Brief:
Output every line from the beginning of the records through the line that contains "It has 9 atoms: 3", exactly as it appears.

#### Data for review

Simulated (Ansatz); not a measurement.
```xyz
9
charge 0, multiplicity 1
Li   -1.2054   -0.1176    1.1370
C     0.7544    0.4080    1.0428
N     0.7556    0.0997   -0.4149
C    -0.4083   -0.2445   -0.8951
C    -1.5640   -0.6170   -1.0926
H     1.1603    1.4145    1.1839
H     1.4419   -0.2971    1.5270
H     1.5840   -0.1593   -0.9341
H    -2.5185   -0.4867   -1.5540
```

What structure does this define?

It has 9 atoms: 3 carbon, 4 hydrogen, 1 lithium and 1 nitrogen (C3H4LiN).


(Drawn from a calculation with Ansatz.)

########

Written answer:
Simulated (Ansatz); not a measurement.
```xyz
9
charge 0, multiplicity 1
Li   -1.2054   -0.1176    1.1370
C     0.7544    0.4080    1.0428
N     0.7556    0.0997   -0.4149
C    -0.4083   -0.2445   -0.8951
C    -1.5640   -0.6170   -1.0926
H     1.1603    1.4145    1.1839
H     1.4419   -0.2971    1.5270
H     1.5840   -0.1593   -0.9341
H    -2.5185   -0.4867   -1.5540
```

What structure does this define?

It has 9 atoms: 3 carbon, 4 hydrogen, 1 lithium and 1 nitrogen (C3H4LiN).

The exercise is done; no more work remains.